══ PROVIDED DATA ══

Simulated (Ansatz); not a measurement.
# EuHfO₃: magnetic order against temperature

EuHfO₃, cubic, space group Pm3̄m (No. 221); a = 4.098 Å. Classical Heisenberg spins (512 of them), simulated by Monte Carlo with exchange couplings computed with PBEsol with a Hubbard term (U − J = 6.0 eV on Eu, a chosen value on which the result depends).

═══

Print every line of the listing exactly.

TASK RESULT =>
Simulated (Ansatz); not a measurement.
# EuHfO₃: magnetic order against temperature

EuHfO₃, cubic, space group Pm3̄m (No. 221); a = 4.098 Å. Classical Heisenberg spins (512 of them), simulated by Monte Carlo with exchange couplings computed with PBEsol with a Hubbard term (U − J = 6.0 eV on Eu, a chosen value on which the result depends).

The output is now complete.